Please transcribe every record below exactly as it appears.

• Provided data:
□ □ □ □ □ □ □
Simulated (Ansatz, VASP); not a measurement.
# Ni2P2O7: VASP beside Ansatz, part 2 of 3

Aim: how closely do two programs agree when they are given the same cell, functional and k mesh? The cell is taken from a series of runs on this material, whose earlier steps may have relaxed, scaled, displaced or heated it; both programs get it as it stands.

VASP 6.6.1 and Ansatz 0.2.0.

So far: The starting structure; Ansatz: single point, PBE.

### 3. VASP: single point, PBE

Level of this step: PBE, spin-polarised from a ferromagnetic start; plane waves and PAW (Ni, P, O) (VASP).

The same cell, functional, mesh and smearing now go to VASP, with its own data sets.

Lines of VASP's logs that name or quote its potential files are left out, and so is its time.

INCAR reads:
□ □ □ □ □ □ □

• Task response:
Simulated (Ansatz, VASP); not a measurement.
# Ni2P2O7: VASP beside Ansatz, part 2 of 3

Aim: how closely do two programs agree when they are given the same cell, functional and k mesh? The cell is taken from a series of runs on this material, whose earlier steps may have relaxed, scaled, displaced or heated it; both programs get it as it stands.

VASP 6.6.1 and Ansatz 0.2.0.

So far: The starting structure; Ansatz: single point, PBE.

### 3. VASP: single point, PBE

Level of this step: PBE, spin-polarised from a ferromagnetic start; plane waves and PAW (Ni, P, O) (VASP).

The same cell, functional, mesh and smearing now go to VASP, with its own data sets.

Lines of VASP's logs that name or quote its potential files are left out, and so is its time.

INCAR reads:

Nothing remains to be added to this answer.